> [Brief]: From the records below, please repeat exactly the line that has "Computed results, one entry a study.", the line that has "[Logs are printed", and every line between them, and nothing else.

> [Provided records]:
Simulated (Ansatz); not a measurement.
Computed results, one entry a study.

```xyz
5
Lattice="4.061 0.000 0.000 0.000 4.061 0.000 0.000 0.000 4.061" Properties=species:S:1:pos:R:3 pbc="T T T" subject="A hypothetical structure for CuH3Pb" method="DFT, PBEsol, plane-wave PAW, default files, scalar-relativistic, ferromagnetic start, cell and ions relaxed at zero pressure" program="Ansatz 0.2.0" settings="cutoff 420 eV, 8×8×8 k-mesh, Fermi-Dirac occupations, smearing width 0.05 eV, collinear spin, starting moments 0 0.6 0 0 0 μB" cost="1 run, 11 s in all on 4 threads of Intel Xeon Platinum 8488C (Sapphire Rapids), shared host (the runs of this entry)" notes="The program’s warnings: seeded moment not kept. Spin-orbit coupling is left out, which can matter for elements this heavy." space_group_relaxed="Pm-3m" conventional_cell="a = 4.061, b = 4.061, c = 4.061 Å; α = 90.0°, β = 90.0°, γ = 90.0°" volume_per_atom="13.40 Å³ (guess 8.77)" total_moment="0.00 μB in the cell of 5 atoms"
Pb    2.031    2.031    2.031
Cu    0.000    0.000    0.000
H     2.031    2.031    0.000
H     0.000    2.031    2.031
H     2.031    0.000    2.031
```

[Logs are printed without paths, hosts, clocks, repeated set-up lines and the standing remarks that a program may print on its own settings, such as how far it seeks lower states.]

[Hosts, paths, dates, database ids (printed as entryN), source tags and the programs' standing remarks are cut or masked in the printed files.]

> [Written response]:
Computed results, one entry a study.

```xyz
5
Lattice="4.061 0.000 0.000 0.000 4.061 0.000 0.000 0.000 4.061" Properties=species:S:1:pos:R:3 pbc="T T T" subject="A hypothetical structure for CuH3Pb" method="DFT, PBEsol, plane-wave PAW, default files, scalar-relativistic, ferromagnetic start, cell and ions relaxed at zero pressure" program="Ansatz 0.2.0" settings="cutoff 420 eV, 8×8×8 k-mesh, Fermi-Dirac occupations, smearing width 0.05 eV, collinear spin, starting moments 0 0.6 0 0 0 μB" cost="1 run, 11 s in all on 4 threads of Intel Xeon Platinum 8488C (Sapphire Rapids), shared host (the runs of this entry)" notes="The program’s warnings: seeded moment not kept. Spin-orbit coupling is left out, which can matter for elements this heavy." space_group_relaxed="Pm-3m" conventional_cell="a = 4.061, b = 4.061, c = 4.061 Å; α = 90.0°, β = 90.0°, γ = 90.0°" volume_per_atom="13.40 Å³ (guess 8.77)" total_moment="0.00 μB in the cell of 5 atoms"
Pb    2.031    2.031    2.031
Cu    0.000    0.000    0.000
H     2.031    2.031    0.000
H     0.000    2.031    2.031
H     2.031    0.000    2.031
```

[Logs are printed without paths, hosts, clocks, repeated set-up lines and the standing remarks that a program may print on its own settings, such as how far it seeks lower states.]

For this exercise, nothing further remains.